REQUIRED ACTION
In full and without alteration, reproduce every record.

EXTRACTED INFORMATION
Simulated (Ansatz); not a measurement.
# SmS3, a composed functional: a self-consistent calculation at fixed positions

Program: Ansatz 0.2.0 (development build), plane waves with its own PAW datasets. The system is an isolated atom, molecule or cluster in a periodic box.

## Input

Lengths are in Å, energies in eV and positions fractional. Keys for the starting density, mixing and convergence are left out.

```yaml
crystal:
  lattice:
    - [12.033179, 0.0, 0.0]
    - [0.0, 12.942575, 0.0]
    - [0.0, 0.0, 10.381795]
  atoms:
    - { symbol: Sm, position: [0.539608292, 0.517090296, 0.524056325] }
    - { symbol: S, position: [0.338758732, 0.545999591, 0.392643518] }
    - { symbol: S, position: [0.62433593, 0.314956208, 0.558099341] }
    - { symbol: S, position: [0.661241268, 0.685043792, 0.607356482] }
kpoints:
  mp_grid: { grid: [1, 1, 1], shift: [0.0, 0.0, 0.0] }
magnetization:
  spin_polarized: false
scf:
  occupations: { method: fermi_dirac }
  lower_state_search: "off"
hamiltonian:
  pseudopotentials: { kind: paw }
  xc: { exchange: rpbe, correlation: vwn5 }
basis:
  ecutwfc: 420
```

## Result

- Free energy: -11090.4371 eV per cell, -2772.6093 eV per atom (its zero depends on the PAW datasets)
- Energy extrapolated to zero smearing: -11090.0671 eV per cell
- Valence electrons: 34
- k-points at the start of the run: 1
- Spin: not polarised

YOUR SOLUTION
Simulated (Ansatz); not a measurement.
# SmS3, a composed functional: a self-consistent calculation at fixed positions

Program: Ansatz 0.2.0 (development build), plane waves with its own PAW datasets. The system is an isolated atom, molecule or cluster in a periodic box.

## Input

Lengths are in Å, energies in eV and positions fractional. Keys for the starting density, mixing and convergence are left out.

```yaml
crystal:
  lattice:
    - [12.033179, 0.0, 0.0]
    - [0.0, 12.942575, 0.0]
    - [0.0, 0.0, 10.381795]
  atoms:
    - { symbol: Sm, position: [0.539608292, 0.517090296, 0.524056325] }
    - { symbol: S, position: [0.338758732, 0.545999591, 0.392643518] }
    - { symbol: S, position: [0.62433593, 0.314956208, 0.558099341] }
    - { symbol: S, position: [0.661241268, 0.685043792, 0.607356482] }
kpoints:
  mp_grid: { grid: [1, 1, 1], shift: [0.0, 0.0, 0.0] }
magnetization:
  spin_polarized: false
scf:
  occupations: { method: fermi_dirac }
  lower_state_search: "off"
hamiltonian:
  pseudopotentials: { kind: paw }
  xc: { exchange: rpbe, correlation: vwn5 }
basis:
  ecutwfc: 420
```

## Result

- Free energy: -11090.4371 eV per cell, -2772.6093 eV per atom (its zero depends on the PAW datasets)
- Energy extrapolated to zero smearing: -11090.0671 eV per cell
- Valence electrons: 34
- k-points at the start of the run: 1
- Spin: not polarised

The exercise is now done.